(Activity) Could you give the records below again exactly as they stand?

(Dataset excerpts)
- - - -

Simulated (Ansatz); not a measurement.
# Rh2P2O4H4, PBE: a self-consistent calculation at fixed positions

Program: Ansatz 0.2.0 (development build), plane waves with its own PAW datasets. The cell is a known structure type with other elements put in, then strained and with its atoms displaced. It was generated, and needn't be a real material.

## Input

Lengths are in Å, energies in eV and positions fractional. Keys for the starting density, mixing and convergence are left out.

- - - -

(Answer section)
Simulated (Ansatz); not a measurement.
# Rh2P2O4H4, PBE: a self-consistent calculation at fixed positions

Program: Ansatz 0.2.0 (development build), plane waves with its own PAW datasets. The cell is a known structure type with other elements put in, then strained and with its atoms displaced. It was generated, and needn't be a real material.

## Input

Lengths are in Å, energies in eV and positions fractional. Keys for the starting density, mixing and convergence are left out.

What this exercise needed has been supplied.